**SUPPLIED ENTRIES**
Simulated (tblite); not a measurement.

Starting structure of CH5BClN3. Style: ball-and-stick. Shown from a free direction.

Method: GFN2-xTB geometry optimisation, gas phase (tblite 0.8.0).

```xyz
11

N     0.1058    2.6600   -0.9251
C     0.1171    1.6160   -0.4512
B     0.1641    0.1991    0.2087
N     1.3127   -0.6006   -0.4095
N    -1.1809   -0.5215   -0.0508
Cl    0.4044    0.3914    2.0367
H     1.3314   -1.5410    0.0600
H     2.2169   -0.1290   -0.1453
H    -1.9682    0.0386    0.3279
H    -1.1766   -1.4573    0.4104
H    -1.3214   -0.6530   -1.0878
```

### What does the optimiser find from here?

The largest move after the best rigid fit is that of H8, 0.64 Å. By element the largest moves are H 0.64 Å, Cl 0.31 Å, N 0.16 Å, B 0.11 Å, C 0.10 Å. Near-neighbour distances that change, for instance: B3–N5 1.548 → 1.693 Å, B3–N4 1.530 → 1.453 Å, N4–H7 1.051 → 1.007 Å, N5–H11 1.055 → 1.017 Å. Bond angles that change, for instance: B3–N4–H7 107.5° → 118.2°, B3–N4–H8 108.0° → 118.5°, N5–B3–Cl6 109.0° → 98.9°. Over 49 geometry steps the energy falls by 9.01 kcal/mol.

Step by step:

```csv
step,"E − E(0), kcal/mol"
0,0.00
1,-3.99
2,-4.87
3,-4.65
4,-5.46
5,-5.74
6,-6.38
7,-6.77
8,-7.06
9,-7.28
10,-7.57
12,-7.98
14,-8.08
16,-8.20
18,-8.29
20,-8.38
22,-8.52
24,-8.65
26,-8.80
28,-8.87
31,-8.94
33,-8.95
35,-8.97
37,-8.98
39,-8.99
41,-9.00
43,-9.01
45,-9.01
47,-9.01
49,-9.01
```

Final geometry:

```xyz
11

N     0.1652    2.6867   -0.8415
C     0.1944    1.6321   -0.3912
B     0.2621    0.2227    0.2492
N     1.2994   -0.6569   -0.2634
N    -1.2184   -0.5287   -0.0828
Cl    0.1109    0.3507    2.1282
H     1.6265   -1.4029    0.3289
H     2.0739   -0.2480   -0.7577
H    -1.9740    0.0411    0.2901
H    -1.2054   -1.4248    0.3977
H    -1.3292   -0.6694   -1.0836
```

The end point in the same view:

**ACTION ITEM**
Your answer must consist solely of the lines from the top of the entries above through the line containing "### What does the optimiser find from here?", copied exactly, both ends included.

**ANSWER SECTION**
Simulated (tblite); not a measurement.

Starting structure of CH5BClN3. Style: ball-and-stick. Shown from a free direction.

Method: GFN2-xTB geometry optimisation, gas phase (tblite 0.8.0).

```xyz
11

N     0.1058    2.6600   -0.9251
C     0.1171    1.6160   -0.4512
B     0.1641    0.1991    0.2087
N     1.3127   -0.6006   -0.4095
N    -1.1809   -0.5215   -0.0508
Cl    0.4044    0.3914    2.0367
H     1.3314   -1.5410    0.0600
H     2.2169   -0.1290   -0.1453
H    -1.9682    0.0386    0.3279
H    -1.1766   -1.4573    0.4104
H    -1.3214   -0.6530   -1.0878
```

### What does the optimiser find from here?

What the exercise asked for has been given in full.